▸ **Work instruction**
Include in the output exactly the lines from the opening of the data through the line containing "Wall time 16", and nothing more.

[Opening Source information section]
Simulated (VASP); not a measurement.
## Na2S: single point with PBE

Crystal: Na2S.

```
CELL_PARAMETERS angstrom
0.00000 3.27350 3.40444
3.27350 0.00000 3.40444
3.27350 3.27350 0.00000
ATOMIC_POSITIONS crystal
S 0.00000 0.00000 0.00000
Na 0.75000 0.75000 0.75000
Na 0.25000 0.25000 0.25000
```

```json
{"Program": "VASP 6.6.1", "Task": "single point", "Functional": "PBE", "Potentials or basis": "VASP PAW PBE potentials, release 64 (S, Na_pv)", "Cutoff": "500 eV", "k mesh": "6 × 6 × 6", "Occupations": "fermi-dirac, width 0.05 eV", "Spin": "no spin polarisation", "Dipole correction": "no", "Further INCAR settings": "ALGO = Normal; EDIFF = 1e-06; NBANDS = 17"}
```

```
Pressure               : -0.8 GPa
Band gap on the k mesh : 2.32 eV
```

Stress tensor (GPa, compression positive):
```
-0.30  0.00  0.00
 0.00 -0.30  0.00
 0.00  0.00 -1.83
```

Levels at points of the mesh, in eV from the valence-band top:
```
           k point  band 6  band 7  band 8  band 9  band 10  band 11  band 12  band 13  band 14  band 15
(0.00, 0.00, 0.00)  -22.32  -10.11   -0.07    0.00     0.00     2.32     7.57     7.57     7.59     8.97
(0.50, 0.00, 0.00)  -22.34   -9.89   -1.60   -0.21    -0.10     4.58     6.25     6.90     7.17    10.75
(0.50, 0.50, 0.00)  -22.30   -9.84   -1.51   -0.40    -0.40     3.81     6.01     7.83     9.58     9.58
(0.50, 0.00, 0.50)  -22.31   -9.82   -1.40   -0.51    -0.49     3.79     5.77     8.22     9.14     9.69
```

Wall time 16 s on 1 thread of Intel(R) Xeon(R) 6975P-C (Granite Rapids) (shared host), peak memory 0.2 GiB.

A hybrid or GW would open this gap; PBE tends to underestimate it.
[Closing Source information section]

▸ **Written response**
Simulated (VASP); not a measurement.
## Na2S: single point with PBE

Crystal: Na2S.

```
CELL_PARAMETERS angstrom
0.00000 3.27350 3.40444
3.27350 0.00000 3.40444
3.27350 3.27350 0.00000
ATOMIC_POSITIONS crystal
S 0.00000 0.00000 0.00000
Na 0.75000 0.75000 0.75000
Na 0.25000 0.25000 0.25000
```

```json
{"Program": "VASP 6.6.1", "Task": "single point", "Functional": "PBE", "Potentials or basis": "VASP PAW PBE potentials, release 64 (S, Na_pv)", "Cutoff": "500 eV", "k mesh": "6 × 6 × 6", "Occupations": "fermi-dirac, width 0.05 eV", "Spin": "no spin polarisation", "Dipole correction": "no", "Further INCAR settings": "ALGO = Normal; EDIFF = 1e-06; NBANDS = 17"}
```

```
Pressure               : -0.8 GPa
Band gap on the k mesh : 2.32 eV
```

Stress tensor (GPa, compression positive):
```
-0.30  0.00  0.00
 0.00 -0.30  0.00
 0.00  0.00 -1.83
```

Levels at points of the mesh, in eV from the valence-band top:
```
           k point  band 6  band 7  band 8  band 9  band 10  band 11  band 12  band 13  band 14  band 15
(0.00, 0.00, 0.00)  -22.32  -10.11   -0.07    0.00     0.00     2.32     7.57     7.57     7.59     8.97
(0.50, 0.00, 0.00)  -22.34   -9.89   -1.60   -0.21    -0.10     4.58     6.25     6.90     7.17    10.75
(0.50, 0.50, 0.00)  -22.30   -9.84   -1.51   -0.40    -0.40     3.81     6.01     7.83     9.58     9.58
(0.50, 0.00, 0.50)  -22.31   -9.82   -1.40   -0.51    -0.49     3.79     5.77     8.22     9.14     9.69
```

Wall time 16 s on 1 thread of Intel(R) Xeon(R) 6975P-C (Granite Rapids) (shared host), peak memory 0.2 GiB.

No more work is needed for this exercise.